→ **Work item**
Please write each entry out again exactly as shown.

====================
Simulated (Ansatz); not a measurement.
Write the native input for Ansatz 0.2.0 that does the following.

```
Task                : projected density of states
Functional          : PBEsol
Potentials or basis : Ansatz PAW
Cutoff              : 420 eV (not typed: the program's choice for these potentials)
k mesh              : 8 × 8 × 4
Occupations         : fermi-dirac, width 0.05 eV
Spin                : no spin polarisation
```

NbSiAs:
====================

→ **Written response**
Simulated (Ansatz); not a measurement.
Write the native input for Ansatz 0.2.0 that does the following.

```
Task                : projected density of states
Functional          : PBEsol
Potentials or basis : Ansatz PAW
Cutoff              : 420 eV (not typed: the program's choice for these potentials)
k mesh              : 8 × 8 × 4
Occupations         : fermi-dirac, width 0.05 eV
Spin                : no spin polarisation
```

NbSiAs:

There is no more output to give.